• **Requirement**
When you reach the entries below, transcribe each one exactly as it stands.

+===+

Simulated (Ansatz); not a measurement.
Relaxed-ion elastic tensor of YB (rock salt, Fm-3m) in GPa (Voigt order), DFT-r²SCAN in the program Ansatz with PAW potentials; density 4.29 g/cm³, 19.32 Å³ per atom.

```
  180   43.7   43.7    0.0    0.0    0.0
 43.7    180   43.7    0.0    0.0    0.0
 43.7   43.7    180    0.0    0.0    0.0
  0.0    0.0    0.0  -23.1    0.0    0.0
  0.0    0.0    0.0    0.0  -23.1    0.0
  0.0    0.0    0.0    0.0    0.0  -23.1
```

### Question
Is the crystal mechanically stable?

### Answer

+===+

• **Written answer**
Simulated (Ansatz); not a measurement.
Relaxed-ion elastic tensor of YB (rock salt, Fm-3m) in GPa (Voigt order), DFT-r²SCAN in the program Ansatz with PAW potentials; density 4.29 g/cm³, 19.32 Å³ per atom.

```
  180   43.7   43.7    0.0    0.0    0.0
 43.7    180   43.7    0.0    0.0    0.0
 43.7   43.7    180    0.0    0.0    0.0
  0.0    0.0    0.0  -23.1    0.0    0.0
  0.0    0.0    0.0    0.0  -23.1    0.0
  0.0    0.0    0.0    0.0    0.0  -23.1
```

### Question
Is the crystal mechanically stable?

### Answer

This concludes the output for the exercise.